*** Opening Data for analysis ***

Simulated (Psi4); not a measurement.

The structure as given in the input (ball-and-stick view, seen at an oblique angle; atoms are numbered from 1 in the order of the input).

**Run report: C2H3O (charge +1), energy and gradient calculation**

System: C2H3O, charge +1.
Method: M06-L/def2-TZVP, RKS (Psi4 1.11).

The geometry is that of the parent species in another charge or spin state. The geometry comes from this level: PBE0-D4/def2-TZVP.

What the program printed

*** Closing Data for analysis ***

### Exercise
Within the data above, the span starting at the line containing "The structure as" and ending at the line containing "The geometry is" is to be retyped exactly, with no other lines.

### Written answer
The structure as given in the input (ball-and-stick view, seen at an oblique angle; atoms are numbered from 1 in the order of the input).

**Run report: C2H3O (charge +1), energy and gradient calculation**

System: C2H3O, charge +1.
Method: M06-L/def2-TZVP, RKS (Psi4 1.11).

The geometry is that of the parent species in another charge or spin state. The geometry comes from this level: PBE0-D4/def2-TZVP.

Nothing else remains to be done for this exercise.